Segment Open

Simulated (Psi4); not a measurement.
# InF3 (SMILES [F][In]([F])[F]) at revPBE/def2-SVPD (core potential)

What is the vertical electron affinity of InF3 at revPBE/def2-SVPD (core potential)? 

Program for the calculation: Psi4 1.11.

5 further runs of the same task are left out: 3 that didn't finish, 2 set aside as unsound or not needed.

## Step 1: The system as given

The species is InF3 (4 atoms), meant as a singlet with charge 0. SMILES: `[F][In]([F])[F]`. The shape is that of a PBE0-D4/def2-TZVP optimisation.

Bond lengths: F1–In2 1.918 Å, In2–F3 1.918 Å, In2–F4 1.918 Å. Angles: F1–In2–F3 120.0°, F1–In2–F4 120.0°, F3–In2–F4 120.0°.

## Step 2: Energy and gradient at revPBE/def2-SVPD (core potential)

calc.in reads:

Segment Closed

● **EXERCISE**: An exact copy of the lines above, from the one containing "Program for the calculation: Psi4 1.11." through the one containing "## Step 2: Energy", is the whole of the answer.

● **WRITTEN REPLY**:
Program for the calculation: Psi4 1.11.

5 further runs of the same task are left out: 3 that didn't finish, 2 set aside as unsound or not needed.

## Step 1: The system as given

The species is InF3 (4 atoms), meant as a singlet with charge 0. SMILES: `[F][In]([F])[F]`. The shape is that of a PBE0-D4/def2-TZVP optimisation.

Bond lengths: F1–In2 1.918 Å, In2–F3 1.918 Å, In2–F4 1.918 Å. Angles: F1–In2–F3 120.0°, F1–In2–F4 120.0°, F3–In2–F4 120.0°.

## Step 2: Energy and gradient at revPBE/def2-SVPD (core potential)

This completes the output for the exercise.